▶ _Required action_
From the first line of the records below through the line containing "The cell differs", copy everything exactly and nothing more.

═══ Supplied data ═══

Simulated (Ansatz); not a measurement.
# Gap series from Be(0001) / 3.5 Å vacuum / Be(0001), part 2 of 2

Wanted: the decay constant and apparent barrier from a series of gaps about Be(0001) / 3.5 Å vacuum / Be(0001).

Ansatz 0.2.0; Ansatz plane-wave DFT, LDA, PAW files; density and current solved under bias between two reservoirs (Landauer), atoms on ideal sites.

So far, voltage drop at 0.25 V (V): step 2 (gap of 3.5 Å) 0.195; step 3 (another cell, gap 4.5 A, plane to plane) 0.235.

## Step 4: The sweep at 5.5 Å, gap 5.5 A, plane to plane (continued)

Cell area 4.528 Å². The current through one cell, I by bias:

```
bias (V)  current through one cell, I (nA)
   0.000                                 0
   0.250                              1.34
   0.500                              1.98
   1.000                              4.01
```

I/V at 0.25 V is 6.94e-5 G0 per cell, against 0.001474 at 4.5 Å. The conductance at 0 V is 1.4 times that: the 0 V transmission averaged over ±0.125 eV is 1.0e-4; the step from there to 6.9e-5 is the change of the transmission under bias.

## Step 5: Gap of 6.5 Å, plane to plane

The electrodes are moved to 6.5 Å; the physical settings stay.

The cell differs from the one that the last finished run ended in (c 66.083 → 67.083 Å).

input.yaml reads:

═══

▶ _Response box_
Simulated (Ansatz); not a measurement.
# Gap series from Be(0001) / 3.5 Å vacuum / Be(0001), part 2 of 2

Wanted: the decay constant and apparent barrier from a series of gaps about Be(0001) / 3.5 Å vacuum / Be(0001).

Ansatz 0.2.0; Ansatz plane-wave DFT, LDA, PAW files; density and current solved under bias between two reservoirs (Landauer), atoms on ideal sites.

So far, voltage drop at 0.25 V (V): step 2 (gap of 3.5 Å) 0.195; step 3 (another cell, gap 4.5 A, plane to plane) 0.235.

## Step 4: The sweep at 5.5 Å, gap 5.5 A, plane to plane (continued)

Cell area 4.528 Å². The current through one cell, I by bias:

```
bias (V)  current through one cell, I (nA)
   0.000                                 0
   0.250                              1.34
   0.500                              1.98
   1.000                              4.01
```

I/V at 0.25 V is 6.94e-5 G0 per cell, against 0.001474 at 4.5 Å. The conductance at 0 V is 1.4 times that: the 0 V transmission averaged over ±0.125 eV is 1.0e-4; the step from there to 6.9e-5 is the change of the transmission under bias.

## Step 5: Gap of 6.5 Å, plane to plane

The electrodes are moved to 6.5 Å; the physical settings stay.

The cell differs from the one that the last finished run ended in (c 66.083 → 67.083 Å).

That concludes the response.